- _Material provided_:
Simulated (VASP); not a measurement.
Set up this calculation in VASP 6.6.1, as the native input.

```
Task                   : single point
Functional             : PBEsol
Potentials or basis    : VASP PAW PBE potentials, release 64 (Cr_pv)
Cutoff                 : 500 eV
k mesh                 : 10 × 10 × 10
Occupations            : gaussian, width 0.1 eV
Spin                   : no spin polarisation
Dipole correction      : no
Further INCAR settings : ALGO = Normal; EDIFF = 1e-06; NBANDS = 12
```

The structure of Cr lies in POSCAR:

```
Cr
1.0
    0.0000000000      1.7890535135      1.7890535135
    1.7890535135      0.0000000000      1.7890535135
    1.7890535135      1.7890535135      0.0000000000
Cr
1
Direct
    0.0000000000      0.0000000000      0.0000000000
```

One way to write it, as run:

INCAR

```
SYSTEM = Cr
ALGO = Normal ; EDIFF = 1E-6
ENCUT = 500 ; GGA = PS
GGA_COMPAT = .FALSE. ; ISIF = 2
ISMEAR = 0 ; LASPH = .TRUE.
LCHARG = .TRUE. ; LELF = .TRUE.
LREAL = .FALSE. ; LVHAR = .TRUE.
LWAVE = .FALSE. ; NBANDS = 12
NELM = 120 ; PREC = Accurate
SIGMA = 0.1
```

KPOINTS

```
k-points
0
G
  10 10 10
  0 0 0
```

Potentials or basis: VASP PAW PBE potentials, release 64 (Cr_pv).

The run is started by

- _Requirement_: Please repeat the complete material exactly, with nothing omitted.

- _Answer area_:
Simulated (VASP); not a measurement.
Set up this calculation in VASP 6.6.1, as the native input.

```
Task                   : single point
Functional             : PBEsol
Potentials or basis    : VASP PAW PBE potentials, release 64 (Cr_pv)
Cutoff                 : 500 eV
k mesh                 : 10 × 10 × 10
Occupations            : gaussian, width 0.1 eV
Spin                   : no spin polarisation
Dipole correction      : no
Further INCAR settings : ALGO = Normal; EDIFF = 1e-06; NBANDS = 12
```

The structure of Cr lies in POSCAR:

```
Cr
1.0
    0.0000000000      1.7890535135      1.7890535135
    1.7890535135      0.0000000000      1.7890535135
    1.7890535135      1.7890535135      0.0000000000
Cr
1
Direct
    0.0000000000      0.0000000000      0.0000000000
```

One way to write it, as run:

INCAR

```
SYSTEM = Cr
ALGO = Normal ; EDIFF = 1E-6
ENCUT = 500 ; GGA = PS
GGA_COMPAT = .FALSE. ; ISIF = 2
ISMEAR = 0 ; LASPH = .TRUE.
LCHARG = .TRUE. ; LELF = .TRUE.
LREAL = .FALSE. ; LVHAR = .TRUE.
LWAVE = .FALSE. ; NBANDS = 12
NELM = 120 ; PREC = Accurate
SIGMA = 0.1
```

KPOINTS

```
k-points
0
G
  10 10 10
  0 0 0
```

Potentials or basis: VASP PAW PBE potentials, release 64 (Cr_pv).

The run is started by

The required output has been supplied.